- - -

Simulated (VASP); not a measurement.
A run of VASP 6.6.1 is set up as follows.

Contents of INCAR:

- - -

EXERCISE >>
Take the lines above and retype all of them exactly.

PROBLEM SOLUTION >>
Simulated (VASP); not a measurement.
A run of VASP 6.6.1 is set up as follows.

Contents of INCAR:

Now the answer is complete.